EXCERPTED DATA
━━━━━━━━━━━━━━━━

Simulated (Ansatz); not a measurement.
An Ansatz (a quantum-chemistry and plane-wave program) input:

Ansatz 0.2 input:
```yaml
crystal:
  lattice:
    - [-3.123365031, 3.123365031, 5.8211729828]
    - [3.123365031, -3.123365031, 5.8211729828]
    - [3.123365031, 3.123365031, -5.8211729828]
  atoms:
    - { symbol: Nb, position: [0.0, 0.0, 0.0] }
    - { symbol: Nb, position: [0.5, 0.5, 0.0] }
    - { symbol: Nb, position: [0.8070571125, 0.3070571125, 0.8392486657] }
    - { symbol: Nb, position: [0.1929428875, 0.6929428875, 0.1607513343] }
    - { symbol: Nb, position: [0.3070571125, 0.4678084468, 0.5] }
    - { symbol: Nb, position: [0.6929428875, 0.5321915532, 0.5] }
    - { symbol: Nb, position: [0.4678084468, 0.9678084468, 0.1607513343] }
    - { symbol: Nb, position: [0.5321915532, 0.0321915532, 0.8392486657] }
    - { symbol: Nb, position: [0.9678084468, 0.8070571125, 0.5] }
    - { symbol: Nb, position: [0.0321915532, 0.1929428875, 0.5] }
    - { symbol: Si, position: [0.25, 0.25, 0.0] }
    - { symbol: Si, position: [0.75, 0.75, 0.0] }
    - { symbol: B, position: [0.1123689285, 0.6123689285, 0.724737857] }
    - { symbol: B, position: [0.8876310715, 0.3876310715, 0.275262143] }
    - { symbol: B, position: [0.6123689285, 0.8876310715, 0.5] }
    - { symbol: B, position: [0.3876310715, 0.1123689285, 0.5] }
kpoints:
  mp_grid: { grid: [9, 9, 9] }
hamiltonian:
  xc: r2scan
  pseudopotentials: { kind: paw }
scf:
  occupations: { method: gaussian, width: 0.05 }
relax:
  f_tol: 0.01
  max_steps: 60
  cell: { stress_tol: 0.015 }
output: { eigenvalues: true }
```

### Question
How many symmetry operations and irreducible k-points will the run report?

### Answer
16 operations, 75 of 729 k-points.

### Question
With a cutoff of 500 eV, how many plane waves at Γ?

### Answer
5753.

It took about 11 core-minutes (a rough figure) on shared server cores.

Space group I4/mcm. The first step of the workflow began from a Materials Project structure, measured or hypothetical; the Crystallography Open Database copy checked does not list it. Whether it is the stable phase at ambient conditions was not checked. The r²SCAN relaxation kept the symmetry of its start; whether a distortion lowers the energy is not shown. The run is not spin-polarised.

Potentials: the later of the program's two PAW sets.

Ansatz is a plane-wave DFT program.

━━━━━━━━━━━━━━━━

WORK ORDER
In exact wording, restate the lines of the data above from the first through the one holding "It took about", and stop after that line.

SOLUTION
Simulated (Ansatz); not a measurement.
An Ansatz (a quantum-chemistry and plane-wave program) input:

Ansatz 0.2 input:
```yaml
crystal:
  lattice:
    - [-3.123365031, 3.123365031, 5.8211729828]
    - [3.123365031, -3.123365031, 5.8211729828]
    - [3.123365031, 3.123365031, -5.8211729828]
  atoms:
    - { symbol: Nb, position: [0.0, 0.0, 0.0] }
    - { symbol: Nb, position: [0.5, 0.5, 0.0] }
    - { symbol: Nb, position: [0.8070571125, 0.3070571125, 0.8392486657] }
    - { symbol: Nb, position: [0.1929428875, 0.6929428875, 0.1607513343] }
    - { symbol: Nb, position: [0.3070571125, 0.4678084468, 0.5] }
    - { symbol: Nb, position: [0.6929428875, 0.5321915532, 0.5] }
    - { symbol: Nb, position: [0.4678084468, 0.9678084468, 0.1607513343] }
    - { symbol: Nb, position: [0.5321915532, 0.0321915532, 0.8392486657] }
    - { symbol: Nb, position: [0.9678084468, 0.8070571125, 0.5] }
    - { symbol: Nb, position: [0.0321915532, 0.1929428875, 0.5] }
    - { symbol: Si, position: [0.25, 0.25, 0.0] }
    - { symbol: Si, position: [0.75, 0.75, 0.0] }
    - { symbol: B, position: [0.1123689285, 0.6123689285, 0.724737857] }
    - { symbol: B, position: [0.8876310715, 0.3876310715, 0.275262143] }
    - { symbol: B, position: [0.6123689285, 0.8876310715, 0.5] }
    - { symbol: B, position: [0.3876310715, 0.1123689285, 0.5] }
kpoints:
  mp_grid: { grid: [9, 9, 9] }
hamiltonian:
  xc: r2scan
  pseudopotentials: { kind: paw }
scf:
  occupations: { method: gaussian, width: 0.05 }
relax:
  f_tol: 0.01
  max_steps: 60
  cell: { stress_tol: 0.015 }
output: { eigenvalues: true }
```

### Question
How many symmetry operations and irreducible k-points will the run report?

### Answer
16 operations, 75 of 729 k-points.

### Question
With a cutoff of 500 eV, how many plane waves at Γ?

### Answer
5753.

It took about 11 core-minutes (a rough figure) on shared server cores.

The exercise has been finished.